※

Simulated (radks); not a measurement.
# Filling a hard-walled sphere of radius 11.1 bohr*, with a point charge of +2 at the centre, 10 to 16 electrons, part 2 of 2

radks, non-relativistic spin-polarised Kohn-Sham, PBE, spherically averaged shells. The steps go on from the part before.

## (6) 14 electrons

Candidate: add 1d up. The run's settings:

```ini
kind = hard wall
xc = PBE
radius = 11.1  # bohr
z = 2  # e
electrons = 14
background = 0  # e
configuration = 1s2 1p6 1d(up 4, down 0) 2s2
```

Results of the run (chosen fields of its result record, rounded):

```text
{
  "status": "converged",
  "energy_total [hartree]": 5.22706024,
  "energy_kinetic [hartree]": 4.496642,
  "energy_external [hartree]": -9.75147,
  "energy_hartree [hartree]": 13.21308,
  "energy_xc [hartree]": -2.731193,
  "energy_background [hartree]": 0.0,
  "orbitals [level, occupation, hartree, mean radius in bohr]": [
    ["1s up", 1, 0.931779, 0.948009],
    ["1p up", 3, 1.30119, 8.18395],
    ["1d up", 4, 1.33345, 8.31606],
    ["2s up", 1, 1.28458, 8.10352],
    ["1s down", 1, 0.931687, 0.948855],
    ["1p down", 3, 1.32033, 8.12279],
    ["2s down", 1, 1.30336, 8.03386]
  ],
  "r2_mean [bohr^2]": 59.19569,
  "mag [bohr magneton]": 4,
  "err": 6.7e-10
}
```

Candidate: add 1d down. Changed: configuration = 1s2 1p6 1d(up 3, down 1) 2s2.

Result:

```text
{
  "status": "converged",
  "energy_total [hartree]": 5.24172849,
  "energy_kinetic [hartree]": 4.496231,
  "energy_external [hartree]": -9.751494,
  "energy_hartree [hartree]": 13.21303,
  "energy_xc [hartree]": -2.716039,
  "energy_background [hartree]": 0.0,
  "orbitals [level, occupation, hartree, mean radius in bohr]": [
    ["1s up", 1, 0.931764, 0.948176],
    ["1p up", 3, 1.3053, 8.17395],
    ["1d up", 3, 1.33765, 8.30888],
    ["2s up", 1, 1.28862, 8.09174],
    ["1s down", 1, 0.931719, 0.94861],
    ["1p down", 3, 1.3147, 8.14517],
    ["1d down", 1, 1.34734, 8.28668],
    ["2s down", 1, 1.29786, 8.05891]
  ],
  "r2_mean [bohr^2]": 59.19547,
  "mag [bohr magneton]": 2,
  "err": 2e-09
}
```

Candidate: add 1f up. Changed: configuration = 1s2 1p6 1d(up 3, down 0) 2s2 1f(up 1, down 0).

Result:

※

■ **Work task**: Output the lines above exactly, but only those between the line holding "Candidate: add 1d up." and the line holding "Candidate: add 1f", inclusive.

■ **Result**:
Candidate: add 1d up. The run's settings:

```ini
kind = hard wall
xc = PBE
radius = 11.1  # bohr
z = 2  # e
electrons = 14
background = 0  # e
configuration = 1s2 1p6 1d(up 4, down 0) 2s2
```

Results of the run (chosen fields of its result record, rounded):

```text
{
  "status": "converged",
  "energy_total [hartree]": 5.22706024,
  "energy_kinetic [hartree]": 4.496642,
  "energy_external [hartree]": -9.75147,
  "energy_hartree [hartree]": 13.21308,
  "energy_xc [hartree]": -2.731193,
  "energy_background [hartree]": 0.0,
  "orbitals [level, occupation, hartree, mean radius in bohr]": [
    ["1s up", 1, 0.931779, 0.948009],
    ["1p up", 3, 1.30119, 8.18395],
    ["1d up", 4, 1.33345, 8.31606],
    ["2s up", 1, 1.28458, 8.10352],
    ["1s down", 1, 0.931687, 0.948855],
    ["1p down", 3, 1.32033, 8.12279],
    ["2s down", 1, 1.30336, 8.03386]
  ],
  "r2_mean [bohr^2]": 59.19569,
  "mag [bohr magneton]": 4,
  "err": 6.7e-10
}
```

Candidate: add 1d down. Changed: configuration = 1s2 1p6 1d(up 3, down 1) 2s2.

Result:

```text
{
  "status": "converged",
  "energy_total [hartree]": 5.24172849,
  "energy_kinetic [hartree]": 4.496231,
  "energy_external [hartree]": -9.751494,
  "energy_hartree [hartree]": 13.21303,
  "energy_xc [hartree]": -2.716039,
  "energy_background [hartree]": 0.0,
  "orbitals [level, occupation, hartree, mean radius in bohr]": [
    ["1s up", 1, 0.931764, 0.948176],
    ["1p up", 3, 1.3053, 8.17395],
    ["1d up", 3, 1.33765, 8.30888],
    ["2s up", 1, 1.28862, 8.09174],
    ["1s down", 1, 0.931719, 0.94861],
    ["1p down", 3, 1.3147, 8.14517],
    ["1d down", 1, 1.34734, 8.28668],
    ["2s down", 1, 1.29786, 8.05891]
  ],
  "r2_mean [bohr^2]": 59.19547,
  "mag [bohr magneton]": 2,
  "err": 2e-09
}
```

Candidate: add 1f up. Changed: configuration = 1s2 1p6 1d(up 3, down 0) 2s2 1f(up 1, down 0).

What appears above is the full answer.